* **Given records**:
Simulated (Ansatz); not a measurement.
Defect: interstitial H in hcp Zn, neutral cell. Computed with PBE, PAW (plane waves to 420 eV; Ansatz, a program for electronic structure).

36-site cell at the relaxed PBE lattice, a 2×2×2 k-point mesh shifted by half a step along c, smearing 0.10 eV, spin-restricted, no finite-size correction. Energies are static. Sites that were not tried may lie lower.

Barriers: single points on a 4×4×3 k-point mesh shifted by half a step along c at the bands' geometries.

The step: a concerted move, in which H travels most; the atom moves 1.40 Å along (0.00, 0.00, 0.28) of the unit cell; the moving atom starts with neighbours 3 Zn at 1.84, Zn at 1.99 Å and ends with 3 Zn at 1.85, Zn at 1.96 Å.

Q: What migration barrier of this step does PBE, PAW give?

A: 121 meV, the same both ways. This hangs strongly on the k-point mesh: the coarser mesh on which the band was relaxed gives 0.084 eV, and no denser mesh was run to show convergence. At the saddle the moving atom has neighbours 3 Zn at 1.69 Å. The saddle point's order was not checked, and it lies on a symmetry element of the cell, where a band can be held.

* **Work order**: Transcribe the material exactly, stopping after the "Q: What migration" line.

* **Problem solution**:
Simulated (Ansatz); not a measurement.
Defect: interstitial H in hcp Zn, neutral cell. Computed with PBE, PAW (plane waves to 420 eV; Ansatz, a program for electronic structure).

36-site cell at the relaxed PBE lattice, a 2×2×2 k-point mesh shifted by half a step along c, smearing 0.10 eV, spin-restricted, no finite-size correction. Energies are static. Sites that were not tried may lie lower.

Barriers: single points on a 4×4×3 k-point mesh shifted by half a step along c at the bands' geometries.

The step: a concerted move, in which H travels most; the atom moves 1.40 Å along (0.00, 0.00, 0.28) of the unit cell; the moving atom starts with neighbours 3 Zn at 1.84, Zn at 1.99 Å and ends with 3 Zn at 1.85, Zn at 1.96 Å.

Q: What migration barrier of this step does PBE, PAW give?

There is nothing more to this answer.